▶ **PROVIDED RECORDS**
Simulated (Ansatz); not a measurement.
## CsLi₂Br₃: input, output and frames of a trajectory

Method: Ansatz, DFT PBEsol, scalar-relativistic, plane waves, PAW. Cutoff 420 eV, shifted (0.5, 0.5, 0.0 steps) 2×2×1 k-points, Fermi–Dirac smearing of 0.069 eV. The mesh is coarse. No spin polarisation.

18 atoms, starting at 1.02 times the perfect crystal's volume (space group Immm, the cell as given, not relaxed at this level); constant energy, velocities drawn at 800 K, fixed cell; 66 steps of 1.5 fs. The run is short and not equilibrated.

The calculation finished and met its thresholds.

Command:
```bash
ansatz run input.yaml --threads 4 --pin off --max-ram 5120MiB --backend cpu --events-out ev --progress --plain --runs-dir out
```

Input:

▶ **WORK INSTRUCTION**
Reproduce only this range: the first line of the data above through the line with "The calculation finished", both included, exactly as written.

▶ **PROBLEM SOLUTION**
Simulated (Ansatz); not a measurement.
## CsLi₂Br₃: input, output and frames of a trajectory

Method: Ansatz, DFT PBEsol, scalar-relativistic, plane waves, PAW. Cutoff 420 eV, shifted (0.5, 0.5, 0.0 steps) 2×2×1 k-points, Fermi–Dirac smearing of 0.069 eV. The mesh is coarse. No spin polarisation.

18 atoms, starting at 1.02 times the perfect crystal's volume (space group Immm, the cell as given, not relaxed at this level); constant energy, velocities drawn at 800 K, fixed cell; 66 steps of 1.5 fs. The run is short and not equilibrated.

The calculation finished and met its thresholds.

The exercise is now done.